Given information:
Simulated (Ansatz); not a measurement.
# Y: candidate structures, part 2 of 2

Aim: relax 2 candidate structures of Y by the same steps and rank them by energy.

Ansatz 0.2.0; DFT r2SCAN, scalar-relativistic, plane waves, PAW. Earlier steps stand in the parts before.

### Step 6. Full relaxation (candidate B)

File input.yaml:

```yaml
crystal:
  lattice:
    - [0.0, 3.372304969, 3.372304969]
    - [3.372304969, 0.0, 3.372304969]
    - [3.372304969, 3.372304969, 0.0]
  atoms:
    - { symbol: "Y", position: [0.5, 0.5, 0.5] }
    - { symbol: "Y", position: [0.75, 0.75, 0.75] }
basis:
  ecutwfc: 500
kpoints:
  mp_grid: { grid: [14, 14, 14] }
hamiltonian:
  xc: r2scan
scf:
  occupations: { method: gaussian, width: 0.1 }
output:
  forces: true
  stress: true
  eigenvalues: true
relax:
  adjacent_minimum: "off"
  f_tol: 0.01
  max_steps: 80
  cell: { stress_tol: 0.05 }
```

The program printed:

Brief: Each entry in the data should be restated exactly as it was written.

Response area:
Simulated (Ansatz); not a measurement.
# Y: candidate structures, part 2 of 2

Aim: relax 2 candidate structures of Y by the same steps and rank them by energy.

Ansatz 0.2.0; DFT r2SCAN, scalar-relativistic, plane waves, PAW. Earlier steps stand in the parts before.

### Step 6. Full relaxation (candidate B)

File input.yaml:

```yaml
crystal:
  lattice:
    - [0.0, 3.372304969, 3.372304969]
    - [3.372304969, 0.0, 3.372304969]
    - [3.372304969, 3.372304969, 0.0]
  atoms:
    - { symbol: "Y", position: [0.5, 0.5, 0.5] }
    - { symbol: "Y", position: [0.75, 0.75, 0.75] }
basis:
  ecutwfc: 500
kpoints:
  mp_grid: { grid: [14, 14, 14] }
hamiltonian:
  xc: r2scan
scf:
  occupations: { method: gaussian, width: 0.1 }
output:
  forces: true
  stress: true
  eigenvalues: true
relax:
  adjacent_minimum: "off"
  f_tol: 0.01
  max_steps: 80
  cell: { stress_tol: 0.05 }
```

The program printed:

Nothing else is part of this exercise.